▶ [Brief] Give again, word for word, each line from the top of the listing through the line that holds "Level: delta-SCF UKS".

------ Data

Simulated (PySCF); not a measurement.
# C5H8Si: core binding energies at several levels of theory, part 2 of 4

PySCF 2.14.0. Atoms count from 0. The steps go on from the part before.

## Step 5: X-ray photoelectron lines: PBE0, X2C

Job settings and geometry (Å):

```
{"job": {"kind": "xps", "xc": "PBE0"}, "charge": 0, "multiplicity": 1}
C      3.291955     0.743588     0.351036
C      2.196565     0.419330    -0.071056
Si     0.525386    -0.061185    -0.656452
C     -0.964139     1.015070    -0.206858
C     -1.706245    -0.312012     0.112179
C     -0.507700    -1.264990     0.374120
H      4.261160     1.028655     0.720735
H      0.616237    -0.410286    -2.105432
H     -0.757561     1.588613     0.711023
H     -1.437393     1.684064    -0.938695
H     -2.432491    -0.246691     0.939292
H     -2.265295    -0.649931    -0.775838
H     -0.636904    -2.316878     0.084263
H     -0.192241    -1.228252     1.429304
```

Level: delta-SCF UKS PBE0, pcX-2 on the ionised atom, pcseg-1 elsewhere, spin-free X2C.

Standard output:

------------

▶ [Your response]
Simulated (PySCF); not a measurement.
# C5H8Si: core binding energies at several levels of theory, part 2 of 4

PySCF 2.14.0. Atoms count from 0. The steps go on from the part before.

## Step 5: X-ray photoelectron lines: PBE0, X2C

Job settings and geometry (Å):

```
{"job": {"kind": "xps", "xc": "PBE0"}, "charge": 0, "multiplicity": 1}
C      3.291955     0.743588     0.351036
C      2.196565     0.419330    -0.071056
Si     0.525386    -0.061185    -0.656452
C     -0.964139     1.015070    -0.206858
C     -1.706245    -0.312012     0.112179
C     -0.507700    -1.264990     0.374120
H      4.261160     1.028655     0.720735
H      0.616237    -0.410286    -2.105432
H     -0.757561     1.588613     0.711023
H     -1.437393     1.684064    -0.938695
H     -2.432491    -0.246691     0.939292
H     -2.265295    -0.649931    -0.775838
H     -0.636904    -2.316878     0.084263
H     -0.192241    -1.228252     1.429304
```

Level: delta-SCF UKS PBE0, pcX-2 on the ionised atom, pcseg-1 elsewhere, spin-free X2C.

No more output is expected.